** Opening Dataset extract block **

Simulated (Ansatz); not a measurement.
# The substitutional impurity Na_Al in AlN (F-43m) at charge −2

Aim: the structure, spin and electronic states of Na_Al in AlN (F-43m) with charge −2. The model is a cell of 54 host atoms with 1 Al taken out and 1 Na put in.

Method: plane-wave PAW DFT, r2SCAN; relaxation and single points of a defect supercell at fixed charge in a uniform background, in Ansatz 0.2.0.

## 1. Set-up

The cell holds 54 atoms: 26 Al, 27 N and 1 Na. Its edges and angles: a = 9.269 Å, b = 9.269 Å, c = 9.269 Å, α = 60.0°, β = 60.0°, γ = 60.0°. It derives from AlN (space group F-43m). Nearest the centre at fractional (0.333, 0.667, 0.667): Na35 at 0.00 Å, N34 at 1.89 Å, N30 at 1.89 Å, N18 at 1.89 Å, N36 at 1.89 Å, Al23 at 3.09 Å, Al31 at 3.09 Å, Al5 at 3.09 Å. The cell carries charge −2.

** Closing Dataset extract block **

Assigned task
Return the entries above exactly as they were written.

Result
Simulated (Ansatz); not a measurement.
# The substitutional impurity Na_Al in AlN (F-43m) at charge −2

Aim: the structure, spin and electronic states of Na_Al in AlN (F-43m) with charge −2. The model is a cell of 54 host atoms with 1 Al taken out and 1 Na put in.

Method: plane-wave PAW DFT, r2SCAN; relaxation and single points of a defect supercell at fixed charge in a uniform background, in Ansatz 0.2.0.

## 1. Set-up

The cell holds 54 atoms: 26 Al, 27 N and 1 Na. Its edges and angles: a = 9.269 Å, b = 9.269 Å, c = 9.269 Å, α = 60.0°, β = 60.0°, γ = 60.0°. It derives from AlN (space group F-43m). Nearest the centre at fractional (0.333, 0.667, 0.667): Na35 at 0.00 Å, N34 at 1.89 Å, N30 at 1.89 Å, N18 at 1.89 Å, N36 at 1.89 Å, Al23 at 3.09 Å, Al31 at 3.09 Å, Al5 at 3.09 Å. The cell carries charge −2.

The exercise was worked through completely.